> Work request:
Return the listing in full. Keep every word as it stands.

> Input data:
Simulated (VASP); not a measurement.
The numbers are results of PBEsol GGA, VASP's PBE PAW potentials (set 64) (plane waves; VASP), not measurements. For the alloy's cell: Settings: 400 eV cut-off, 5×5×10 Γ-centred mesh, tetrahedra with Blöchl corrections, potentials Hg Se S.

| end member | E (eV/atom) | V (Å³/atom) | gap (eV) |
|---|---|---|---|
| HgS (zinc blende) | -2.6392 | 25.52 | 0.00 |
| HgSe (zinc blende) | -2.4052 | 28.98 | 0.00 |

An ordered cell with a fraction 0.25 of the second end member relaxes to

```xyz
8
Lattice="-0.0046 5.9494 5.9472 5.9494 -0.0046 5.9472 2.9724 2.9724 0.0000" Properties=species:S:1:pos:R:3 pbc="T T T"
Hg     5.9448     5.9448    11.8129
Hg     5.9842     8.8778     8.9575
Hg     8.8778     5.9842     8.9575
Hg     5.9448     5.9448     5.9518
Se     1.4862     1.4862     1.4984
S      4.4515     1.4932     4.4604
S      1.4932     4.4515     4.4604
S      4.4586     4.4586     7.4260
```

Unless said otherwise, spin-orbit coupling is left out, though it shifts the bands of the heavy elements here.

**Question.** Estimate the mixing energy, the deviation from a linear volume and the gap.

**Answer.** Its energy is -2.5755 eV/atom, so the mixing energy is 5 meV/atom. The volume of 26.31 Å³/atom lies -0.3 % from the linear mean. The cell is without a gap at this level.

> Exercise output:
Simulated (VASP); not a measurement.
The numbers are results of PBEsol GGA, VASP's PBE PAW potentials (set 64) (plane waves; VASP), not measurements. For the alloy's cell: Settings: 400 eV cut-off, 5×5×10 Γ-centred mesh, tetrahedra with Blöchl corrections, potentials Hg Se S.

| end member | E (eV/atom) | V (Å³/atom) | gap (eV) |
|---|---|---|---|
| HgS (zinc blende) | -2.6392 | 25.52 | 0.00 |
| HgSe (zinc blende) | -2.4052 | 28.98 | 0.00 |

An ordered cell with a fraction 0.25 of the second end member relaxes to

```xyz
8
Lattice="-0.0046 5.9494 5.9472 5.9494 -0.0046 5.9472 2.9724 2.9724 0.0000" Properties=species:S:1:pos:R:3 pbc="T T T"
Hg     5.9448     5.9448    11.8129
Hg     5.9842     8.8778     8.9575
Hg     8.8778     5.9842     8.9575
Hg     5.9448     5.9448     5.9518
Se     1.4862     1.4862     1.4984
S      4.4515     1.4932     4.4604
S      1.4932     4.4515     4.4604
S      4.4586     4.4586     7.4260
```

Unless said otherwise, spin-orbit coupling is left out, though it shifts the bands of the heavy elements here.

**Question.** Estimate the mixing energy, the deviation from a linear volume and the gap.

**Answer.** Its energy is -2.5755 eV/atom, so the mixing energy is 5 meV/atom. The volume of 26.31 Å³/atom lies -0.3 % from the linear mean. The cell is without a gap at this level.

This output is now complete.